SUPPLIED MATERIAL:
[Start of Attachment]
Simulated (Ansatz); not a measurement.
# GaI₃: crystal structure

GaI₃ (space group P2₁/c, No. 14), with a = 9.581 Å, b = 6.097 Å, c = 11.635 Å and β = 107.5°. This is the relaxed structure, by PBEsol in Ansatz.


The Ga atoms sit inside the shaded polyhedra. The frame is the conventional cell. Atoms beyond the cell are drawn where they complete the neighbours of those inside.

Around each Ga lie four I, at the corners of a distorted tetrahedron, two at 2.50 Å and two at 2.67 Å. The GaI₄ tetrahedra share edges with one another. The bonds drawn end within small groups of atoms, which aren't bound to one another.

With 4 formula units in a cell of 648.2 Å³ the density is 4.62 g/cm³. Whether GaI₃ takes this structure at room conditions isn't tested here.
[End of Attachment]

Please transcribe the records in full, keeping every word as it is.

Simulated (Ansatz); not a measurement.
# GaI₃: crystal structure

GaI₃ (space group P2₁/c, No. 14), with a = 9.581 Å, b = 6.097 Å, c = 11.635 Å and β = 107.5°. This is the relaxed structure, by PBEsol in Ansatz.


The Ga atoms sit inside the shaded polyhedra. The frame is the conventional cell. Atoms beyond the cell are drawn where they complete the neighbours of those inside.

Around each Ga lie four I, at the corners of a distorted tetrahedron, two at 2.50 Å and two at 2.67 Å. The GaI₄ tetrahedra share edges with one another. The bonds drawn end within small groups of atoms, which aren't bound to one another.

With 4 formula units in a cell of 648.2 Å³ the density is 4.62 g/cm³. Whether GaI₃ takes this structure at room conditions isn't tested here.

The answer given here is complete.